Assignment:
Return only the lines running from the first line of the listing through the one with "Question: What do", unchanged.

Available data:
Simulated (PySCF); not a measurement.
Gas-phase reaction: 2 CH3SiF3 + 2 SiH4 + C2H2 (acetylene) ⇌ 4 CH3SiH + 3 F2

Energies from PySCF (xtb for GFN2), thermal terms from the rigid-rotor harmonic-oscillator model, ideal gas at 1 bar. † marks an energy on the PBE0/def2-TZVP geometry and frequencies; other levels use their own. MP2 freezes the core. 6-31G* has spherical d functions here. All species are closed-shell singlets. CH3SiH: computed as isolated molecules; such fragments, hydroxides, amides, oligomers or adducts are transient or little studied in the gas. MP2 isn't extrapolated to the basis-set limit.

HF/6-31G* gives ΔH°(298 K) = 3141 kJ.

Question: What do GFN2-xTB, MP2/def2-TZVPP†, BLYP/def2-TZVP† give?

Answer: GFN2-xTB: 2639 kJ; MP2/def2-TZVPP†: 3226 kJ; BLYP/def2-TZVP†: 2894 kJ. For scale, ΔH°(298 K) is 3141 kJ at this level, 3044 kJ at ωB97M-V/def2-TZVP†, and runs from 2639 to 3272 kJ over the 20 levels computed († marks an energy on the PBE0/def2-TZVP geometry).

Reply:
Simulated (PySCF); not a measurement.
Gas-phase reaction: 2 CH3SiF3 + 2 SiH4 + C2H2 (acetylene) ⇌ 4 CH3SiH + 3 F2

Energies from PySCF (xtb for GFN2), thermal terms from the rigid-rotor harmonic-oscillator model, ideal gas at 1 bar. † marks an energy on the PBE0/def2-TZVP geometry and frequencies; other levels use their own. MP2 freezes the core. 6-31G* has spherical d functions here. All species are closed-shell singlets. CH3SiH: computed as isolated molecules; such fragments, hydroxides, amides, oligomers or adducts are transient or little studied in the gas. MP2 isn't extrapolated to the basis-set limit.

HF/6-31G* gives ΔH°(298 K) = 3141 kJ.

Question: What do GFN2-xTB, MP2/def2-TZVPP†, BLYP/def2-TZVP† give?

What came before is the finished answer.